Dataset records:
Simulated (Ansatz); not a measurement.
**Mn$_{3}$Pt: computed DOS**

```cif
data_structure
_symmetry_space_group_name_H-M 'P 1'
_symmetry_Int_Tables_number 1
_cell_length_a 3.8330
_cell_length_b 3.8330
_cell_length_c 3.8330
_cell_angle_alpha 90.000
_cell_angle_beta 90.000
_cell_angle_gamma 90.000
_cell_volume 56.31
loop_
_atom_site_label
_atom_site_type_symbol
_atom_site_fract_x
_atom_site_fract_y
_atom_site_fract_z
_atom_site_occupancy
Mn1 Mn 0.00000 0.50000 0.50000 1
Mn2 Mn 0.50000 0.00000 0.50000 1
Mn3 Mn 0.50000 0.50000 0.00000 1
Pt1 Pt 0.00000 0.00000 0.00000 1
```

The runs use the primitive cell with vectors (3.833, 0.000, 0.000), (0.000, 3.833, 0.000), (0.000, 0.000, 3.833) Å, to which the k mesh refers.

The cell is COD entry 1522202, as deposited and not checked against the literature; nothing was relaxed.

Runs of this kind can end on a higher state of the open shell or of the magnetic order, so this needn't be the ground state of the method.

Work task:
Repeat each line of the data exactly, missing none.

Task response:
Simulated (Ansatz); not a measurement.
**Mn$_{3}$Pt: computed DOS**

```cif
data_structure
_symmetry_space_group_name_H-M 'P 1'
_symmetry_Int_Tables_number 1
_cell_length_a 3.8330
_cell_length_b 3.8330
_cell_length_c 3.8330
_cell_angle_alpha 90.000
_cell_angle_beta 90.000
_cell_angle_gamma 90.000
_cell_volume 56.31
loop_
_atom_site_label
_atom_site_type_symbol
_atom_site_fract_x
_atom_site_fract_y
_atom_site_fract_z
_atom_site_occupancy
Mn1 Mn 0.00000 0.50000 0.50000 1
Mn2 Mn 0.50000 0.00000 0.50000 1
Mn3 Mn 0.50000 0.50000 0.00000 1
Pt1 Pt 0.00000 0.00000 0.00000 1
```

The runs use the primitive cell with vectors (3.833, 0.000, 0.000), (0.000, 3.833, 0.000), (0.000, 0.000, 3.833) Å, to which the k mesh refers.

The cell is COD entry 1522202, as deposited and not checked against the literature; nothing was relaxed.

Runs of this kind can end on a higher state of the open shell or of the magnetic order, so this needn't be the ground state of the method.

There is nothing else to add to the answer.